» ASSIGNED TASK
Repeat the data below with no changes.

#### DATA LISTING
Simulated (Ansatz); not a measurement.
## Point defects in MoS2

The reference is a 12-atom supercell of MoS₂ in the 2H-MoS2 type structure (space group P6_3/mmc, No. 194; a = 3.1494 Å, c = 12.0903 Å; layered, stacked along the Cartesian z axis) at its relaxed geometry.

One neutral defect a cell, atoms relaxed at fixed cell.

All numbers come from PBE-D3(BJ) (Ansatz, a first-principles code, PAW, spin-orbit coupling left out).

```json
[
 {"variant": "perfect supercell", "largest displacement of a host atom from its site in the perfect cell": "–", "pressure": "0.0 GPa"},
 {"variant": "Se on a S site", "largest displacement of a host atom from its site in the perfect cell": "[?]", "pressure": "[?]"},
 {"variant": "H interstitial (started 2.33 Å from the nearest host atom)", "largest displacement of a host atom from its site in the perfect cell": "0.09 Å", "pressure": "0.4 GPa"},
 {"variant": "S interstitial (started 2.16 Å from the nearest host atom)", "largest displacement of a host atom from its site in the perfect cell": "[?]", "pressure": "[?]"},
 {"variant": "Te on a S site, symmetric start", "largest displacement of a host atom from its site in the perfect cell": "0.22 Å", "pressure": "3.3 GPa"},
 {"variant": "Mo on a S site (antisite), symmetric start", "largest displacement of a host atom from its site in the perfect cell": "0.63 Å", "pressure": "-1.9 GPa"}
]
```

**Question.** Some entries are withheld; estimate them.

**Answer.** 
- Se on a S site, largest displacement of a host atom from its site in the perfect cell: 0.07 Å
########

» YOUR RESPONSE
Simulated (Ansatz); not a measurement.
## Point defects in MoS2

The reference is a 12-atom supercell of MoS₂ in the 2H-MoS2 type structure (space group P6_3/mmc, No. 194; a = 3.1494 Å, c = 12.0903 Å; layered, stacked along the Cartesian z axis) at its relaxed geometry.

One neutral defect a cell, atoms relaxed at fixed cell.

All numbers come from PBE-D3(BJ) (Ansatz, a first-principles code, PAW, spin-orbit coupling left out).

```json
[
 {"variant": "perfect supercell", "largest displacement of a host atom from its site in the perfect cell": "–", "pressure": "0.0 GPa"},
 {"variant": "Se on a S site", "largest displacement of a host atom from its site in the perfect cell": "[?]", "pressure": "[?]"},
 {"variant": "H interstitial (started 2.33 Å from the nearest host atom)", "largest displacement of a host atom from its site in the perfect cell": "0.09 Å", "pressure": "0.4 GPa"},
 {"variant": "S interstitial (started 2.16 Å from the nearest host atom)", "largest displacement of a host atom from its site in the perfect cell": "[?]", "pressure": "[?]"},
 {"variant": "Te on a S site, symmetric start", "largest displacement of a host atom from its site in the perfect cell": "0.22 Å", "pressure": "3.3 GPa"},
 {"variant": "Mo on a S site (antisite), symmetric start", "largest displacement of a host atom from its site in the perfect cell": "0.63 Å", "pressure": "-1.9 GPa"}
]
```

**Question.** Some entries are withheld; estimate them.

**Answer.** 
- Se on a S site, largest displacement of a host atom from its site in the perfect cell: 0.07 Å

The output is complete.